▶ [EXERCISE]
In the records below, find the line holding "One atom differs, called" and the line holding "moment larger (PBE-D4/def2-TZVPP)?". Set down both, with every line between them, exactly.

▶ [DATASET EXTRACT]
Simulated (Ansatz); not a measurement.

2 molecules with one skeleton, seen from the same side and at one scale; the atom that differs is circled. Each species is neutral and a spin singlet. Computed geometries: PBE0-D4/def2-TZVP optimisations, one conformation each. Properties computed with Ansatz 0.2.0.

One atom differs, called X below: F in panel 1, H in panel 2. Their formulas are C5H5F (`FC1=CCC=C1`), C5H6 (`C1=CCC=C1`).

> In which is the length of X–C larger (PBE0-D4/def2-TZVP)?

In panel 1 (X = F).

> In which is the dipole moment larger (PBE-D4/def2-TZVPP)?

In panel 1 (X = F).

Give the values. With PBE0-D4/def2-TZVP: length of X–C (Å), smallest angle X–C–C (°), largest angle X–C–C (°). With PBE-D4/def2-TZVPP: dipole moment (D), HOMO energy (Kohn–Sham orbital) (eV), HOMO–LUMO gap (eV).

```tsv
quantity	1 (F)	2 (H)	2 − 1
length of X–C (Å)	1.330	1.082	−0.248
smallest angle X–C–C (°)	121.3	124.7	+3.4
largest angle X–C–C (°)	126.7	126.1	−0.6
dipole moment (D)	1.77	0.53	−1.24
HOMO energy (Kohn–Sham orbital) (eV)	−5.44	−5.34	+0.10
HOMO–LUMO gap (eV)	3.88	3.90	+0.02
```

▶ [SOLUTION]
One atom differs, called X below: F in panel 1, H in panel 2. Their formulas are C5H5F (`FC1=CCC=C1`), C5H6 (`C1=CCC=C1`).

> In which is the length of X–C larger (PBE0-D4/def2-TZVP)?

In panel 1 (X = F).

> In which is the dipole moment larger (PBE-D4/def2-TZVPP)?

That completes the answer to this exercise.